|---|
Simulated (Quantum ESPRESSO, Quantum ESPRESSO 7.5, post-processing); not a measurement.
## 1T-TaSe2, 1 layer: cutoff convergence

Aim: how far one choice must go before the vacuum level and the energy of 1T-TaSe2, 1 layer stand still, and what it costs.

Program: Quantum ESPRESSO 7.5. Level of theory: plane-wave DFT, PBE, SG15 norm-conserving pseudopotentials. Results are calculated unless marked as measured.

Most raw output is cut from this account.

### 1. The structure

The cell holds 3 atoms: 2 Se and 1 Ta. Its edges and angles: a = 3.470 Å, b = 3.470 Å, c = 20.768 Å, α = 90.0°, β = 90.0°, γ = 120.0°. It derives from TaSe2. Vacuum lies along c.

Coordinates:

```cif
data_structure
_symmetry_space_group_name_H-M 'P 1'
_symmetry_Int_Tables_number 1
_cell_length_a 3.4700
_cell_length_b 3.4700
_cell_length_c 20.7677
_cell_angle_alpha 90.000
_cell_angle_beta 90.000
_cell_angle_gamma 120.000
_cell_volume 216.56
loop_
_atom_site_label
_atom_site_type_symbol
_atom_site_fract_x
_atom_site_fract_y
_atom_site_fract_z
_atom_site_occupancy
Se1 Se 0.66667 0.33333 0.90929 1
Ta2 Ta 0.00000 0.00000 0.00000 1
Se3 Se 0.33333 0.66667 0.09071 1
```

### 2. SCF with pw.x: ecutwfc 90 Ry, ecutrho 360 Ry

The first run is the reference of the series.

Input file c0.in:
|---|

§ **Task item**: Transcribe the material exactly, stopping after the "Aim: how far" line.

§ **Task result**:
Simulated (Quantum ESPRESSO, Quantum ESPRESSO 7.5, post-processing); not a measurement.
## 1T-TaSe2, 1 layer: cutoff convergence

Aim: how far one choice must go before the vacuum level and the energy of 1T-TaSe2, 1 layer stand still, and what it costs.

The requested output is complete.